Work request: Return the records exactly, from the first line through the "- Occupations: fermi-dirac, width 0.05 eV" line.

[[ Data, beginning ]]

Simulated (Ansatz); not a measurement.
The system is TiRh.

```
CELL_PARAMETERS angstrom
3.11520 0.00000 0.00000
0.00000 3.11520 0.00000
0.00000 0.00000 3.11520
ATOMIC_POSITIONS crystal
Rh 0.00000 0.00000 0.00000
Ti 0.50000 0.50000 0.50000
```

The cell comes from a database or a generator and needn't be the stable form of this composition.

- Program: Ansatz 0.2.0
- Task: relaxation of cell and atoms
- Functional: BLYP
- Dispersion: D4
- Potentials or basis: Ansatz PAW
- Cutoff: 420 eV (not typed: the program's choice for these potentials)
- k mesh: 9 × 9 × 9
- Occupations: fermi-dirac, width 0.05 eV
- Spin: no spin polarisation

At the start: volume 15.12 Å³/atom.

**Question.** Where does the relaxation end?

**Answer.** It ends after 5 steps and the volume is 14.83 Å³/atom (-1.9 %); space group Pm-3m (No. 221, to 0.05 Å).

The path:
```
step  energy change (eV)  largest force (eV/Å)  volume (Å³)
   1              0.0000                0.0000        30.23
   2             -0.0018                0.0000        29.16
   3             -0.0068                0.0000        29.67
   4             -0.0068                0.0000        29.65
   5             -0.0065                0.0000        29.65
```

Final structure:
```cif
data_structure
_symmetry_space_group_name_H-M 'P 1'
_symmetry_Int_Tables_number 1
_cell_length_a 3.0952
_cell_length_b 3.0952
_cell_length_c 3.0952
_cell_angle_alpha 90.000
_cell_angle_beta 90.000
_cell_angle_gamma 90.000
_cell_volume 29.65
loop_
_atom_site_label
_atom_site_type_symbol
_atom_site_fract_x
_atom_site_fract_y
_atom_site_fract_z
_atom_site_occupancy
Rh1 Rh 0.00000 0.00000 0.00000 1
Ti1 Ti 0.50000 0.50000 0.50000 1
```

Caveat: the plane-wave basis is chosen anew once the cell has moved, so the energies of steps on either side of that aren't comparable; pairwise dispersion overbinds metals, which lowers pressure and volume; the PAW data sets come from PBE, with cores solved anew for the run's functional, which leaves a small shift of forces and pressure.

[[ Data, end ]]

Exercise output:
Simulated (Ansatz); not a measurement.
The system is TiRh.

```
CELL_PARAMETERS angstrom
3.11520 0.00000 0.00000
0.00000 3.11520 0.00000
0.00000 0.00000 3.11520
ATOMIC_POSITIONS crystal
Rh 0.00000 0.00000 0.00000
Ti 0.50000 0.50000 0.50000
```

The cell comes from a database or a generator and needn't be the stable form of this composition.

- Program: Ansatz 0.2.0
- Task: relaxation of cell and atoms
- Functional: BLYP
- Dispersion: D4
- Potentials or basis: Ansatz PAW
- Cutoff: 420 eV (not typed: the program's choice for these potentials)
- k mesh: 9 × 9 × 9
- Occupations: fermi-dirac, width 0.05 eV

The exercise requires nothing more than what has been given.